Brief:
Repeat, please, only the lines from the top of the data down to the line with "Potentials or basis: VASP"; include both of those lines.

Records provided:
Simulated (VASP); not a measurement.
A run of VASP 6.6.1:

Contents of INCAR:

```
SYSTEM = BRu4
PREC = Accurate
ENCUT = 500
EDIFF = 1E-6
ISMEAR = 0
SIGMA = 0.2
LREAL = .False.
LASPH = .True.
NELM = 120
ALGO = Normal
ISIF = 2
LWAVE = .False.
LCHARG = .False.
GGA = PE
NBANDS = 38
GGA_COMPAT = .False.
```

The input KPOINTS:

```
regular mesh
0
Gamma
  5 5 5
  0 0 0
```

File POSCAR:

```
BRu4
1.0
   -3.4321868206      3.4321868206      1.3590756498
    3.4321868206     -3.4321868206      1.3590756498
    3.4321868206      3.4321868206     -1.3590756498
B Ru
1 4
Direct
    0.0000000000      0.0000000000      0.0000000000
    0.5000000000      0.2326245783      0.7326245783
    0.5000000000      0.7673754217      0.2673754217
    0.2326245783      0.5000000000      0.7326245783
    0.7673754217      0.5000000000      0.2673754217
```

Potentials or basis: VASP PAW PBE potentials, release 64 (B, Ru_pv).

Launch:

Task answer:
Simulated (VASP); not a measurement.
A run of VASP 6.6.1:

Contents of INCAR:

```
SYSTEM = BRu4
PREC = Accurate
ENCUT = 500
EDIFF = 1E-6
ISMEAR = 0
SIGMA = 0.2
LREAL = .False.
LASPH = .True.
NELM = 120
ALGO = Normal
ISIF = 2
LWAVE = .False.
LCHARG = .False.
GGA = PE
NBANDS = 38
GGA_COMPAT = .False.
```

The input KPOINTS:

```
regular mesh
0
Gamma
  5 5 5
  0 0 0
```

File POSCAR:

```
BRu4
1.0
   -3.4321868206      3.4321868206      1.3590756498
    3.4321868206     -3.4321868206      1.3590756498
    3.4321868206      3.4321868206     -1.3590756498
B Ru
1 4
Direct
    0.0000000000      0.0000000000      0.0000000000
    0.5000000000      0.2326245783      0.7326245783
    0.5000000000      0.7673754217      0.2673754217
    0.2326245783      0.5000000000      0.7326245783
    0.7673754217      0.5000000000      0.2673754217
```

Potentials or basis: VASP PAW PBE potentials, release 64 (B, Ru_pv).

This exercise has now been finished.